Segment Start: Extracted data
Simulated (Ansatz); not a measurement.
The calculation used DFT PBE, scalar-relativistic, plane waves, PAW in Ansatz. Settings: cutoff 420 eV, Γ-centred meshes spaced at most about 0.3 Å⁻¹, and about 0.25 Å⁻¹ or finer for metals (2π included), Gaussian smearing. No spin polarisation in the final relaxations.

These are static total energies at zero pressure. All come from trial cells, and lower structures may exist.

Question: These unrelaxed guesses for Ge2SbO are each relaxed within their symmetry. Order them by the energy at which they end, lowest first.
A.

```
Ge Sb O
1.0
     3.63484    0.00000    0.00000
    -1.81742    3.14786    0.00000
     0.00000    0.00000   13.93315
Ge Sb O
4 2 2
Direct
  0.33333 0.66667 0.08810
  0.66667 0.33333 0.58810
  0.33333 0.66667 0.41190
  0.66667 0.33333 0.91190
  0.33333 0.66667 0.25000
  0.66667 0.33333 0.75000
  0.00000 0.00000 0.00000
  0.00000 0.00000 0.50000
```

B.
Segment End: Extracted data

Work request:
Please reply with an exact copy of the lines above, starting at the first and ending at the line that holds "The calculation used".

Result:
Simulated (Ansatz); not a measurement.
The calculation used DFT PBE, scalar-relativistic, plane waves, PAW in Ansatz. Settings: cutoff 420 eV, Γ-centred meshes spaced at most about 0.3 Å⁻¹, and about 0.25 Å⁻¹ or finer for metals (2π included), Gaussian smearing. No spin polarisation in the final relaxations.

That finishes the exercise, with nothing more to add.